▶ _Exercise_: Every entry must appear in the answer exactly as written.

▶ _Data under study_:
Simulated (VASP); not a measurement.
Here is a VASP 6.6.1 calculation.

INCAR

▶ _Your solution_:
Simulated (VASP); not a measurement.
Here is a VASP 6.6.1 calculation.

INCAR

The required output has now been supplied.